- Source material -
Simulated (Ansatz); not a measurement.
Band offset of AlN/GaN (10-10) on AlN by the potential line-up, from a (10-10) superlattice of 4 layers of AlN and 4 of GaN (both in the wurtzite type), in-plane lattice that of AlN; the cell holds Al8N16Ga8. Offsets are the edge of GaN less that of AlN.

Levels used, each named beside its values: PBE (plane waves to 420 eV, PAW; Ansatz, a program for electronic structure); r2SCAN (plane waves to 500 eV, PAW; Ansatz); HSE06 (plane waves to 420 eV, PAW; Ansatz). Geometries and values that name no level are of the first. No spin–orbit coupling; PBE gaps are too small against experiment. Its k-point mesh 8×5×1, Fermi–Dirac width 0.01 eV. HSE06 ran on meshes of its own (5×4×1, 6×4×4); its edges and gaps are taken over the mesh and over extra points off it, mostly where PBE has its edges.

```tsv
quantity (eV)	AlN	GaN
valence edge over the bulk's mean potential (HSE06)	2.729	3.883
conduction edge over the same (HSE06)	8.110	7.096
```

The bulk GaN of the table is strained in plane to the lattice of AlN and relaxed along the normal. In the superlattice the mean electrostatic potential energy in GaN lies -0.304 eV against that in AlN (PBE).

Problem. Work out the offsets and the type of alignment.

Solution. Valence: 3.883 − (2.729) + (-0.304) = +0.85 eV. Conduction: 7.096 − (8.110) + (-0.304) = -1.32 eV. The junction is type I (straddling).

- Requirement -
Given the records above, reproduce precisely and only the lines between the line holding "The bulk GaN" and the line holding "Problem. Work out", inclusive.

- Solution -
The bulk GaN of the table is strained in plane to the lattice of AlN and relaxed along the normal. In the superlattice the mean electrostatic potential energy in GaN lies -0.304 eV against that in AlN (PBE).

Problem. Work out the offsets and the type of alignment.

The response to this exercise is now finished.